SUPPLIED RECORDS:
● ● ●
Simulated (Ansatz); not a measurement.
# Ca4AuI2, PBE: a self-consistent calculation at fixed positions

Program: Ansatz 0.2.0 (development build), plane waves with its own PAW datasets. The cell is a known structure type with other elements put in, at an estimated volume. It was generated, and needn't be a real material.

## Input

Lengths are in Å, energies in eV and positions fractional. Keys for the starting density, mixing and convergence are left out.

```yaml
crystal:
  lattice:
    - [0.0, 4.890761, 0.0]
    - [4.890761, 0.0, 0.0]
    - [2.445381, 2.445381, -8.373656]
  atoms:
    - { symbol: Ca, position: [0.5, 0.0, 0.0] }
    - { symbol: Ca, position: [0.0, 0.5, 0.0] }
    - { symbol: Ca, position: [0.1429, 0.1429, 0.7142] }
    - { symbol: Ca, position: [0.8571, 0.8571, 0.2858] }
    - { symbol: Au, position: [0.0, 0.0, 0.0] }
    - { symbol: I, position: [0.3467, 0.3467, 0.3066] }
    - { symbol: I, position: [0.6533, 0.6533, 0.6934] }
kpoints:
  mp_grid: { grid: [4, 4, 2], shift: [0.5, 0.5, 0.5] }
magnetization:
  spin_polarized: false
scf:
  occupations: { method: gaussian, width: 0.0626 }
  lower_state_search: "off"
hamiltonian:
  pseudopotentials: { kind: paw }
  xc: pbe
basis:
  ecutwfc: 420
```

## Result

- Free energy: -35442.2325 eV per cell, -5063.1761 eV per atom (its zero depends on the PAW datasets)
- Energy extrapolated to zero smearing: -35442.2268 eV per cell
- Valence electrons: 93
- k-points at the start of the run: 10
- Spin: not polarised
● ● ●

WORK ITEM:
Starting at the line that contains "- Valence electrons: 93" and stopping after the line that contains "- k-points at the start of the run: 10", write out every line exactly as it appears above, and no other line.

WRITTEN RESPONSE:
- Valence electrons: 93
- k-points at the start of the run: 10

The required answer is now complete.